Top of Recorded information

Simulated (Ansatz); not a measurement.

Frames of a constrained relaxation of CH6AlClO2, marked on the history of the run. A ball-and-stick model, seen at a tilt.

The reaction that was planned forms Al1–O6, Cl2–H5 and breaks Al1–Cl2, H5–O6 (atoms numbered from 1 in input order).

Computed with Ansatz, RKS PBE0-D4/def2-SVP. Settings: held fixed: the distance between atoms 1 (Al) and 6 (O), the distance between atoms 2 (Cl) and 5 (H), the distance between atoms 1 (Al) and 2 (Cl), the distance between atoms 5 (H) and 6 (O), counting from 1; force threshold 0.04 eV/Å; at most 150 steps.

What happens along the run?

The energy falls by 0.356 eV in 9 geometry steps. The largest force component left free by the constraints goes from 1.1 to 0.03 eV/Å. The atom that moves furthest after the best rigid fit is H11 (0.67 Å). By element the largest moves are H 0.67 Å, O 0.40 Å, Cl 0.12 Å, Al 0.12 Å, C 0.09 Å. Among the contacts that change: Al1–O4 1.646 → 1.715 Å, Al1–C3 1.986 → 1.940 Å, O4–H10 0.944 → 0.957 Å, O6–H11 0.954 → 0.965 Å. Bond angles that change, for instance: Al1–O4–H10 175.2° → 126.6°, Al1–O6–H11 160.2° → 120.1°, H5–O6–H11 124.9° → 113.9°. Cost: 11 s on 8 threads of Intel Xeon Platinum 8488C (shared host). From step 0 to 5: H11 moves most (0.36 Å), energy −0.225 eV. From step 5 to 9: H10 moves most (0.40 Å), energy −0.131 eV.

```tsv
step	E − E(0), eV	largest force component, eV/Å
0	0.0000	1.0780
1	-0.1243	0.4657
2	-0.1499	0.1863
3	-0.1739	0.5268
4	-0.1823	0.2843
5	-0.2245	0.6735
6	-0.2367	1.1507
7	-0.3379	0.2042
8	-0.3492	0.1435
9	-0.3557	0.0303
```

Bottom of Recorded information

# Required action:
Print, please, the lines above from the very first through the one that holds "The reaction that", both included, word for word and with nothing else.

# Written solution:
Simulated (Ansatz); not a measurement.

Frames of a constrained relaxation of CH6AlClO2, marked on the history of the run. A ball-and-stick model, seen at a tilt.

The reaction that was planned forms Al1–O6, Cl2–H5 and breaks Al1–Cl2, H5–O6 (atoms numbered from 1 in input order).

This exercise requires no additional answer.